━━━━━ Data extract ━━━━━
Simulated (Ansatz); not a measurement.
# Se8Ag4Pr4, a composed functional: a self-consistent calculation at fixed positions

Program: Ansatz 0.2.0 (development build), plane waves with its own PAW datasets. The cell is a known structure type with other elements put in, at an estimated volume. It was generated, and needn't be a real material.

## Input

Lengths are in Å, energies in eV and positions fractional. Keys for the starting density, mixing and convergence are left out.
━━━━━

### Work request:
All that is needed is the material, repeated exactly.

### Solution:
Simulated (Ansatz); not a measurement.
# Se8Ag4Pr4, a composed functional: a self-consistent calculation at fixed positions

Program: Ansatz 0.2.0 (development build), plane waves with its own PAW datasets. The cell is a known structure type with other elements put in, at an estimated volume. It was generated, and needn't be a real material.

## Input

Lengths are in Å, energies in eV and positions fractional. Keys for the starting density, mixing and convergence are left out.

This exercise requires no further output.